**Records supplied:**
::::::::

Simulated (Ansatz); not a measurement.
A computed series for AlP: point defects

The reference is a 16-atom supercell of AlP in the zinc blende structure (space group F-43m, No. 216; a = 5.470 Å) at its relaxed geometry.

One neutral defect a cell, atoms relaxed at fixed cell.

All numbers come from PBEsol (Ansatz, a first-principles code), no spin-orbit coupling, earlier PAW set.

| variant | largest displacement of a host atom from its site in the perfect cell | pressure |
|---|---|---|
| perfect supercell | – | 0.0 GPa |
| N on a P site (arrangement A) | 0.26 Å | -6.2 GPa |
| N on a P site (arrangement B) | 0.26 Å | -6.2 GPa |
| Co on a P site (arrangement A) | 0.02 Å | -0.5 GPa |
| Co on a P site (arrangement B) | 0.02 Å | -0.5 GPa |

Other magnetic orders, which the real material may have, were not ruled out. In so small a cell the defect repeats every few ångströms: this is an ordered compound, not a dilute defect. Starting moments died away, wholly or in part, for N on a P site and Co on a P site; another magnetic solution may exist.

::::::::

**Work task:** Using the data above, repeat exactly the lines that begin at the line with "B) | 0.26 Å | -6.2 GPa |" and end at the line with "B) | 0.02 Å | -0.5 GPa |", both ends included.

**Worked solution:**
| N on a P site (arrangement B) | 0.26 Å | -6.2 GPa |
| Co on a P site (arrangement A) | 0.02 Å | -0.5 GPa |
| Co on a P site (arrangement B) | 0.02 Å | -0.5 GPa |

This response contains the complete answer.